• RAW DATA:
++++

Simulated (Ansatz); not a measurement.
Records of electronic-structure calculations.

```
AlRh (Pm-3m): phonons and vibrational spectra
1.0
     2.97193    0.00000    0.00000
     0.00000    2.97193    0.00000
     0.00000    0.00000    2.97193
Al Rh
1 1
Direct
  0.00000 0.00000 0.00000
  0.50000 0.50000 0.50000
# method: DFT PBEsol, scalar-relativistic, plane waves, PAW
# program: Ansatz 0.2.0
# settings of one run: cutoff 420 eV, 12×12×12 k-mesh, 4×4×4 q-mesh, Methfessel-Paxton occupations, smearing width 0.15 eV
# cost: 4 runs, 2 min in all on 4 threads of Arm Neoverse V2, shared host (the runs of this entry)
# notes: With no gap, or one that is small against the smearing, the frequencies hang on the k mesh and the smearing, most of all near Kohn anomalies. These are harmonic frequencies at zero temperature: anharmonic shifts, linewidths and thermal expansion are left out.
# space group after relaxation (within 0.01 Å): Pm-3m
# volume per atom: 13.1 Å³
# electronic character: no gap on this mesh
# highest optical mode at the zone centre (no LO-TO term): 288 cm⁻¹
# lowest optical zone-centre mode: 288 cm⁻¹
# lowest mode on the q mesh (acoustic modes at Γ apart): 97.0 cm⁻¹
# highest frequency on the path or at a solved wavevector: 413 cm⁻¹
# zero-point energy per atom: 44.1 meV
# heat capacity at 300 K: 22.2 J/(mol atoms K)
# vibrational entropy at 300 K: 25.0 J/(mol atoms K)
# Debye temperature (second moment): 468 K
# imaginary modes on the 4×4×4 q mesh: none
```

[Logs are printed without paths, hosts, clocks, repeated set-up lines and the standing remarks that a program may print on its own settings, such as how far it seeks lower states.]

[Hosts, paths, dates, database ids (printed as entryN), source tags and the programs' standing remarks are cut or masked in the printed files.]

++++

• TASK ITEM: Each line between the start of the listing above and the line containing "[Logs are printed", with both ends counted, is to be set down unchanged.

• EXERCISE ANSWER:
Simulated (Ansatz); not a measurement.
Records of electronic-structure calculations.

```
AlRh (Pm-3m): phonons and vibrational spectra
1.0
     2.97193    0.00000    0.00000
     0.00000    2.97193    0.00000
     0.00000    0.00000    2.97193
Al Rh
1 1
Direct
  0.00000 0.00000 0.00000
  0.50000 0.50000 0.50000
# method: DFT PBEsol, scalar-relativistic, plane waves, PAW
# program: Ansatz 0.2.0
# settings of one run: cutoff 420 eV, 12×12×12 k-mesh, 4×4×4 q-mesh, Methfessel-Paxton occupations, smearing width 0.15 eV
# cost: 4 runs, 2 min in all on 4 threads of Arm Neoverse V2, shared host (the runs of this entry)
# notes: With no gap, or one that is small against the smearing, the frequencies hang on the k mesh and the smearing, most of all near Kohn anomalies. These are harmonic frequencies at zero temperature: anharmonic shifts, linewidths and thermal expansion are left out.
# space group after relaxation (within 0.01 Å): Pm-3m
# volume per atom: 13.1 Å³
# electronic character: no gap on this mesh
# highest optical mode at the zone centre (no LO-TO term): 288 cm⁻¹
# lowest optical zone-centre mode: 288 cm⁻¹
# lowest mode on the q mesh (acoustic modes at Γ apart): 97.0 cm⁻¹
# highest frequency on the path or at a solved wavevector: 413 cm⁻¹
# zero-point energy per atom: 44.1 meV
# heat capacity at 300 K: 22.2 J/(mol atoms K)
# vibrational entropy at 300 K: 25.0 J/(mol atoms K)
# Debye temperature (second moment): 468 K
# imaginary modes on the 4×4×4 q mesh: none
```

[Logs are printed without paths, hosts, clocks, repeated set-up lines and the standing remarks that a program may print on its own settings, such as how far it seeks lower states.]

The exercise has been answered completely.